PROVIDED RECORDS:
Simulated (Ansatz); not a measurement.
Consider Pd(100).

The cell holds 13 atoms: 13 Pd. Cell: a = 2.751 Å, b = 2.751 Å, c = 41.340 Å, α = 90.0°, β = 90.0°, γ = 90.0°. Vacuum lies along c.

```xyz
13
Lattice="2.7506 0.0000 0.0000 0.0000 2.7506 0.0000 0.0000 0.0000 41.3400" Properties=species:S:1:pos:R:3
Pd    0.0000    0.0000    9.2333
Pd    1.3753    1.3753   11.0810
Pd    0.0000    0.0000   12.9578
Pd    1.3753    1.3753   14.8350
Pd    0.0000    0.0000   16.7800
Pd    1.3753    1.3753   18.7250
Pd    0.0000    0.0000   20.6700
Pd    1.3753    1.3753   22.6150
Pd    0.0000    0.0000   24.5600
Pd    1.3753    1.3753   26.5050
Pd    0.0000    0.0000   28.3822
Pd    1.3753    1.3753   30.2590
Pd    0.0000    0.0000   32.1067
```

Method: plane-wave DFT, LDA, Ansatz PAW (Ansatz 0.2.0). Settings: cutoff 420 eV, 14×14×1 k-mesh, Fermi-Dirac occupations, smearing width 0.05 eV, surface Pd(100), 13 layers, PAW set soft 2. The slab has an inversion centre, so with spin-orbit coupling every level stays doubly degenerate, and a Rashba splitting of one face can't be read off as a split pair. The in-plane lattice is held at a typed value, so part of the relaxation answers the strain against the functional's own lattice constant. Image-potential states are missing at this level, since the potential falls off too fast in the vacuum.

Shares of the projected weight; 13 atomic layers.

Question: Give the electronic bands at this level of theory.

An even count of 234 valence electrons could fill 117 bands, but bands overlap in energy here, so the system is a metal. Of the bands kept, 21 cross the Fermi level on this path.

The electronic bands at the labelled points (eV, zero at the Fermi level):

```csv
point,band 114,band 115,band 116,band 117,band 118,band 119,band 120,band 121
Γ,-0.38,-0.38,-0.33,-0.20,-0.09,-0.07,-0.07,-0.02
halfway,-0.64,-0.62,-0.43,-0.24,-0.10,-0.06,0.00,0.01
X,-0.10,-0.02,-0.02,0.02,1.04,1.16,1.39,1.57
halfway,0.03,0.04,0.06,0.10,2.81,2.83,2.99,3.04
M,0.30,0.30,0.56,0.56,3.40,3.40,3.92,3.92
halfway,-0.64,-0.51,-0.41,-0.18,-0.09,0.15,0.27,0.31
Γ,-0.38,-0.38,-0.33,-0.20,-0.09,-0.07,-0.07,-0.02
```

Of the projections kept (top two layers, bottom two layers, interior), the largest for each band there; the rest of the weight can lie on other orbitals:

WORK ITEM:
Here the job is to transcribe the lines from the first line of the data through the line containing "Shares of the", inclusive, exactly and with nothing else.

RESPONSE AREA:
Simulated (Ansatz); not a measurement.
Consider Pd(100).

The cell holds 13 atoms: 13 Pd. Cell: a = 2.751 Å, b = 2.751 Å, c = 41.340 Å, α = 90.0°, β = 90.0°, γ = 90.0°. Vacuum lies along c.

```xyz
13
Lattice="2.7506 0.0000 0.0000 0.0000 2.7506 0.0000 0.0000 0.0000 41.3400" Properties=species:S:1:pos:R:3
Pd    0.0000    0.0000    9.2333
Pd    1.3753    1.3753   11.0810
Pd    0.0000    0.0000   12.9578
Pd    1.3753    1.3753   14.8350
Pd    0.0000    0.0000   16.7800
Pd    1.3753    1.3753   18.7250
Pd    0.0000    0.0000   20.6700
Pd    1.3753    1.3753   22.6150
Pd    0.0000    0.0000   24.5600
Pd    1.3753    1.3753   26.5050
Pd    0.0000    0.0000   28.3822
Pd    1.3753    1.3753   30.2590
Pd    0.0000    0.0000   32.1067
```

Method: plane-wave DFT, LDA, Ansatz PAW (Ansatz 0.2.0). Settings: cutoff 420 eV, 14×14×1 k-mesh, Fermi-Dirac occupations, smearing width 0.05 eV, surface Pd(100), 13 layers, PAW set soft 2. The slab has an inversion centre, so with spin-orbit coupling every level stays doubly degenerate, and a Rashba splitting of one face can't be read off as a split pair. The in-plane lattice is held at a typed value, so part of the relaxation answers the strain against the functional's own lattice constant. Image-potential states are missing at this level, since the potential falls off too fast in the vacuum.

Shares of the projected weight; 13 atomic layers.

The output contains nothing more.